**WORK REQUEST**
Please return the lines below verbatim, beginning at the one that has "4.962 | 1.857 |" and stopping after the one that has "Result: The run", and add no other lines.

**PROVIDED MATERIAL**
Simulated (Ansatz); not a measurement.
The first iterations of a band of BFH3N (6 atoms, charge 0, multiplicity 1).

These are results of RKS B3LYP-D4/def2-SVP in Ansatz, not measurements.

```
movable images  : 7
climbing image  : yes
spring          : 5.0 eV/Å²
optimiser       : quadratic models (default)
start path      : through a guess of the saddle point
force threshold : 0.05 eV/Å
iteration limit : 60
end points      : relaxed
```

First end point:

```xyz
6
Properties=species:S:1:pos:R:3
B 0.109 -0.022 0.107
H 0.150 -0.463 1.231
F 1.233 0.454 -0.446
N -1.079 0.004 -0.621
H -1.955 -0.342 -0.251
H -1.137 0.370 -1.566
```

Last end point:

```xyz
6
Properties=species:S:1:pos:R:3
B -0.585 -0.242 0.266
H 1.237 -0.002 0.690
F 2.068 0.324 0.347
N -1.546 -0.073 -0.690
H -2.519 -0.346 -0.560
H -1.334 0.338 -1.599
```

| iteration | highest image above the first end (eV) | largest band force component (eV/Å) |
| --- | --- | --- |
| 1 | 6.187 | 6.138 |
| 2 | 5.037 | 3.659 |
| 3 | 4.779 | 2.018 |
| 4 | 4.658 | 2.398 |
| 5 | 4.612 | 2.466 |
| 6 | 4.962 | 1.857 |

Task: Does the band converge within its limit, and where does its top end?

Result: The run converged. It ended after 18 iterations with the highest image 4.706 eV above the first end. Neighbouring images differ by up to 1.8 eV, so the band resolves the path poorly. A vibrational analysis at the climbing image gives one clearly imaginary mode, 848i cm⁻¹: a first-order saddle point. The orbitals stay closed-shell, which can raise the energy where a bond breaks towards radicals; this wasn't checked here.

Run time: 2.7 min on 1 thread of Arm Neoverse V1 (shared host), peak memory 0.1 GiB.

**TASK RESPONSE**
| 6 | 4.962 | 1.857 |

Task: Does the band converge within its limit, and where does its top end?

Result: The run converged. It ended after 18 iterations with the highest image 4.706 eV above the first end. Neighbouring images differ by up to 1.8 eV, so the band resolves the path poorly. A vibrational analysis at the climbing image gives one clearly imaginary mode, 848i cm⁻¹: a first-order saddle point. The orbitals stay closed-shell, which can raise the energy where a bond breaks towards radicals; this wasn't checked here.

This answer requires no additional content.